═══ DATA EXCERPTS ═══

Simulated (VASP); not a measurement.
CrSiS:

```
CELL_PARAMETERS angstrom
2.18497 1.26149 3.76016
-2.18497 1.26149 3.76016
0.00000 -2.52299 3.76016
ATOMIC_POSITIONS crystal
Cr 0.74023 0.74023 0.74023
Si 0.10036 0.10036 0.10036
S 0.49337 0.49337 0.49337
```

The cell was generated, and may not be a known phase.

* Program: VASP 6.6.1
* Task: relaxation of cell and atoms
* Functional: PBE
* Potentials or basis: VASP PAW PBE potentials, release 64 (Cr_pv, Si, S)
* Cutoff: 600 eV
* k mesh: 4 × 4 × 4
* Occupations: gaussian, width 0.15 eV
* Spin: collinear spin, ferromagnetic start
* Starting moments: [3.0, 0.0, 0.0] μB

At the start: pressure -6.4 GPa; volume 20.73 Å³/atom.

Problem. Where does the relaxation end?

═══

ACTION ITEM >> In the data above, find the line that contains "(Cr_pv, Si, S)" and the line that contains "At the start: pressure". Repeat exactly those lines and every line between them, and only those.

RESPONSE BOX >>
* Potentials or basis: VASP PAW PBE potentials, release 64 (Cr_pv, Si, S)
* Cutoff: 600 eV
* k mesh: 4 × 4 × 4
* Occupations: gaussian, width 0.15 eV
* Spin: collinear spin, ferromagnetic start
* Starting moments: [3.0, 0.0, 0.0] μB

At the start: pressure -6.4 GPa; volume 20.73 Å³/atom.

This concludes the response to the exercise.